▶ **Brief**
After reading the listing below, copy it out exactly.

>>>>>

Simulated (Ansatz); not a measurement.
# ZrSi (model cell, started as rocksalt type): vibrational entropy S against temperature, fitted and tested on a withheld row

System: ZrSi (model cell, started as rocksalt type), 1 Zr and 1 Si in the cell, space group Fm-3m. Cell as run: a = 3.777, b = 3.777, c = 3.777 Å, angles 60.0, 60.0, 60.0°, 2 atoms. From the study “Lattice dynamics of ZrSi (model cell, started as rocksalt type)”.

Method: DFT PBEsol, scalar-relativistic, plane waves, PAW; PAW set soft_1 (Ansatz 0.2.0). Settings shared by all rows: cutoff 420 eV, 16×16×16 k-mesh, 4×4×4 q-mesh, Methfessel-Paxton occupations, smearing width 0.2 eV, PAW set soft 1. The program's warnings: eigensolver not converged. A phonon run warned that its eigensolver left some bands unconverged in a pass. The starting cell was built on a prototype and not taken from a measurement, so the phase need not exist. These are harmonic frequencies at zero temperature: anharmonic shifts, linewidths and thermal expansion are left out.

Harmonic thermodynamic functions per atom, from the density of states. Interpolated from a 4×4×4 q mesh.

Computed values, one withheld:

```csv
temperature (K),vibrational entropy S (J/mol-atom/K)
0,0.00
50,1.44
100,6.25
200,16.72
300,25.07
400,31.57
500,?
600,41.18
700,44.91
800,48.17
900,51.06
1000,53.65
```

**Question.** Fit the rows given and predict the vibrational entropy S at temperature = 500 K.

<<<<<

▶ **Task response**
Simulated (Ansatz); not a measurement.
# ZrSi (model cell, started as rocksalt type): vibrational entropy S against temperature, fitted and tested on a withheld row

System: ZrSi (model cell, started as rocksalt type), 1 Zr and 1 Si in the cell, space group Fm-3m. Cell as run: a = 3.777, b = 3.777, c = 3.777 Å, angles 60.0, 60.0, 60.0°, 2 atoms. From the study “Lattice dynamics of ZrSi (model cell, started as rocksalt type)”.

Method: DFT PBEsol, scalar-relativistic, plane waves, PAW; PAW set soft_1 (Ansatz 0.2.0). Settings shared by all rows: cutoff 420 eV, 16×16×16 k-mesh, 4×4×4 q-mesh, Methfessel-Paxton occupations, smearing width 0.2 eV, PAW set soft 1. The program's warnings: eigensolver not converged. A phonon run warned that its eigensolver left some bands unconverged in a pass. The starting cell was built on a prototype and not taken from a measurement, so the phase need not exist. These are harmonic frequencies at zero temperature: anharmonic shifts, linewidths and thermal expansion are left out.

Harmonic thermodynamic functions per atom, from the density of states. Interpolated from a 4×4×4 q mesh.

Computed values, one withheld:

```csv
temperature (K),vibrational entropy S (J/mol-atom/K)
0,0.00
50,1.44
100,6.25
200,16.72
300,25.07
400,31.57
500,?
600,41.18
700,44.91
800,48.17
900,51.06
1000,53.65
```

**Question.** Fit the rows given and predict the vibrational entropy S at temperature = 500 K.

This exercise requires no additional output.